** ACTION ITEM **
Extract all of the entries and set them down verbatim.

** DATA SHOWN **
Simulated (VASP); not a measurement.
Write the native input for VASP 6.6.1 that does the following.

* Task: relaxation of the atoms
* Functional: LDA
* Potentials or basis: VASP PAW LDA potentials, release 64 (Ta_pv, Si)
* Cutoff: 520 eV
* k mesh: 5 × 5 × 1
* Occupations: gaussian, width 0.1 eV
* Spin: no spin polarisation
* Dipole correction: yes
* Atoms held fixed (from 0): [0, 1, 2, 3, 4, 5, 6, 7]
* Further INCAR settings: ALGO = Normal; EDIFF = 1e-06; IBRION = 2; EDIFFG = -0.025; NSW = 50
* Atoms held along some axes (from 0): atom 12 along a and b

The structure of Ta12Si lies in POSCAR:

** ANSWER SECTION **
Simulated (VASP); not a measurement.
Write the native input for VASP 6.6.1 that does the following.

* Task: relaxation of the atoms
* Functional: LDA
* Potentials or basis: VASP PAW LDA potentials, release 64 (Ta_pv, Si)
* Cutoff: 520 eV
* k mesh: 5 × 5 × 1
* Occupations: gaussian, width 0.1 eV
* Spin: no spin polarisation
* Dipole correction: yes
* Atoms held fixed (from 0): [0, 1, 2, 3, 4, 5, 6, 7]
* Further INCAR settings: ALGO = Normal; EDIFF = 1e-06; IBRION = 2; EDIFFG = -0.025; NSW = 50
* Atoms held along some axes (from 0): atom 12 along a and b

The structure of Ta12Si lies in POSCAR:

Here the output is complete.